Activity: Repeat the listing below in full.

⟨

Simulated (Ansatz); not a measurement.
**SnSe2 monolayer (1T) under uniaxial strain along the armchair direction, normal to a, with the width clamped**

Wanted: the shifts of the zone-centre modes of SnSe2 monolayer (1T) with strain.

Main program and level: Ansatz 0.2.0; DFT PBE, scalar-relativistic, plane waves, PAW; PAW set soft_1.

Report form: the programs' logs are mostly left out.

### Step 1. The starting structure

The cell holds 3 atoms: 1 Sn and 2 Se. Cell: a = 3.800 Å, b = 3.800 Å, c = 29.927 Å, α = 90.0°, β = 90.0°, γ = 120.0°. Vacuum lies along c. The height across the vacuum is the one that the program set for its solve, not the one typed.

⟩

Answer area:
Simulated (Ansatz); not a measurement.
**SnSe2 monolayer (1T) under uniaxial strain along the armchair direction, normal to a, with the width clamped**

Wanted: the shifts of the zone-centre modes of SnSe2 monolayer (1T) with strain.

Main program and level: Ansatz 0.2.0; DFT PBE, scalar-relativistic, plane waves, PAW; PAW set soft_1.

Report form: the programs' logs are mostly left out.

### Step 1. The starting structure

The cell holds 3 atoms: 1 Sn and 2 Se. Cell: a = 3.800 Å, b = 3.800 Å, c = 29.927 Å, α = 90.0°, β = 90.0°, γ = 120.0°. Vacuum lies along c. The height across the vacuum is the one that the program set for its solve, not the one typed.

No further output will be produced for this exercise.